• ENTRIES PROVIDED:
_ _ _ _

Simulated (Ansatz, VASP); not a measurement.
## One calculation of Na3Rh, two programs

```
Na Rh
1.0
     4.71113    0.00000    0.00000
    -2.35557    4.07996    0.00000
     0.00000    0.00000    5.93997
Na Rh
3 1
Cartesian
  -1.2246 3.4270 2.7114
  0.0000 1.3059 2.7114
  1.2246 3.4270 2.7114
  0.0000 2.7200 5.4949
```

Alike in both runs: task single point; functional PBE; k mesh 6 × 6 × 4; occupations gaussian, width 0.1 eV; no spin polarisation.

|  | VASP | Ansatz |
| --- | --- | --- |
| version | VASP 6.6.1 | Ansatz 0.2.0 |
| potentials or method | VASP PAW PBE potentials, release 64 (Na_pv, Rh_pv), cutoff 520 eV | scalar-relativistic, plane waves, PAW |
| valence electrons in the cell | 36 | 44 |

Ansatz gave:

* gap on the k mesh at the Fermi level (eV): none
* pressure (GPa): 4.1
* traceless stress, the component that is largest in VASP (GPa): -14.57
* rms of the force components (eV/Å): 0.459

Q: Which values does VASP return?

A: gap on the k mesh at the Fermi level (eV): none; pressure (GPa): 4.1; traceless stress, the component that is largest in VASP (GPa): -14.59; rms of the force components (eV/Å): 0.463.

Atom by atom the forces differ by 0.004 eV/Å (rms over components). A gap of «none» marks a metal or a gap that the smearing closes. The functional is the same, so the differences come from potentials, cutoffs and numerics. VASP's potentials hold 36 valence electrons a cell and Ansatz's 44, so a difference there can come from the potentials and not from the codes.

_ _ _ _

• WORK REQUEST:
Nothing outside this range should appear: the lines from the start of the listing through the line with "A: gap on the", each reproduced exactly, both ends included.

• TASK SOLUTION:
Simulated (Ansatz, VASP); not a measurement.
## One calculation of Na3Rh, two programs

```
Na Rh
1.0
     4.71113    0.00000    0.00000
    -2.35557    4.07996    0.00000
     0.00000    0.00000    5.93997
Na Rh
3 1
Cartesian
  -1.2246 3.4270 2.7114
  0.0000 1.3059 2.7114
  1.2246 3.4270 2.7114
  0.0000 2.7200 5.4949
```

Alike in both runs: task single point; functional PBE; k mesh 6 × 6 × 4; occupations gaussian, width 0.1 eV; no spin polarisation.

|  | VASP | Ansatz |
| --- | --- | --- |
| version | VASP 6.6.1 | Ansatz 0.2.0 |
| potentials or method | VASP PAW PBE potentials, release 64 (Na_pv, Rh_pv), cutoff 520 eV | scalar-relativistic, plane waves, PAW |
| valence electrons in the cell | 36 | 44 |

Ansatz gave:

* gap on the k mesh at the Fermi level (eV): none
* pressure (GPa): 4.1
* traceless stress, the component that is largest in VASP (GPa): -14.57
* rms of the force components (eV/Å): 0.459

Q: Which values does VASP return?

A: gap on the k mesh at the Fermi level (eV): none; pressure (GPa): 4.1; traceless stress, the component that is largest in VASP (GPa): -14.59; rms of the force components (eV/Å): 0.463.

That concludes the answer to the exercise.